BRIEF:
Give back an exact copy of the lines from the start of the material through the line bearing "The calculation used". Include both ends and nothing else.

INFORMATION SUPPLIED:
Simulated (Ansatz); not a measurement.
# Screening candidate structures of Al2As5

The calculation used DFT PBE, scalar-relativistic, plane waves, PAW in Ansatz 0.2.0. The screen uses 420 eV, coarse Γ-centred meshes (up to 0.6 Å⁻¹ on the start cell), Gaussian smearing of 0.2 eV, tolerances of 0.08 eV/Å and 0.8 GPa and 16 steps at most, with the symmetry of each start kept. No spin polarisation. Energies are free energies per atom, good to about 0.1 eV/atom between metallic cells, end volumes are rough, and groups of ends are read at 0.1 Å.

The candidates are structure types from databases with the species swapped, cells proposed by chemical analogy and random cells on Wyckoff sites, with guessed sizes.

EXERCISE RESULT:
Simulated (Ansatz); not a measurement.
# Screening candidate structures of Al2As5

The calculation used DFT PBE, scalar-relativistic, plane waves, PAW in Ansatz 0.2.0. The screen uses 420 eV, coarse Γ-centred meshes (up to 0.6 Å⁻¹ on the start cell), Gaussian smearing of 0.2 eV, tolerances of 0.08 eV/Å and 0.8 GPa and 16 steps at most, with the symmetry of each start kept. No spin polarisation. Energies are free energies per atom, good to about 0.1 eV/atom between metallic cells, end volumes are rough, and groups of ends are read at 0.1 Å.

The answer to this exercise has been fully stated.